- [Required action]:
Look through the material below. Return exactly the lines from the one with "Answer: About 58 s, with a peak of 0.43 GiB." through the one with "Question: How do", both included.

- [Extracted records]:
Content starts

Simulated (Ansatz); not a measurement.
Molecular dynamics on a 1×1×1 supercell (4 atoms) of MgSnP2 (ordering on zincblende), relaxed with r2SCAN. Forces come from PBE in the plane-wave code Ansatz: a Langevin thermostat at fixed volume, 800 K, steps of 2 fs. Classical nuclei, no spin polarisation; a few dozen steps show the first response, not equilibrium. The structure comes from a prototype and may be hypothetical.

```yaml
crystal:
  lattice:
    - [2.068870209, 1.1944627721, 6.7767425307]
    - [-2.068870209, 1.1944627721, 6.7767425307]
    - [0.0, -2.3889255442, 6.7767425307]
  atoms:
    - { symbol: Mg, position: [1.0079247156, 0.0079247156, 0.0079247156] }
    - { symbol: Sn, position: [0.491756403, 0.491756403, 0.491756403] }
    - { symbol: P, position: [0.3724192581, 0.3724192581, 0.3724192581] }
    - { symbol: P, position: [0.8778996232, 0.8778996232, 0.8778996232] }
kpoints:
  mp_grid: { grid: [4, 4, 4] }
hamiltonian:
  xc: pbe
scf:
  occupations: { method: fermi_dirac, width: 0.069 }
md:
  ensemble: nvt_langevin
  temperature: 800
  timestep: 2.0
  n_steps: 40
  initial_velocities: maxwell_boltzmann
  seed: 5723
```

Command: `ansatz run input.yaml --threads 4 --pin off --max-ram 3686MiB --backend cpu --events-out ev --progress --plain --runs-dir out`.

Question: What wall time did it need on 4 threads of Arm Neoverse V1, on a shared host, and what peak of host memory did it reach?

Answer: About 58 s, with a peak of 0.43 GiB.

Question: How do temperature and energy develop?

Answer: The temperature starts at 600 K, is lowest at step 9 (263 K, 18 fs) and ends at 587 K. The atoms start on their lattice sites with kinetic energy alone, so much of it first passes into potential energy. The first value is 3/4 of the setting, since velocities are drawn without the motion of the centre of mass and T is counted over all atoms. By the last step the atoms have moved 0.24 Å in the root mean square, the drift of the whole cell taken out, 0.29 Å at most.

Content ends

- [Answer area]:
Answer: About 58 s, with a peak of 0.43 GiB.

Question: How do temperature and energy develop?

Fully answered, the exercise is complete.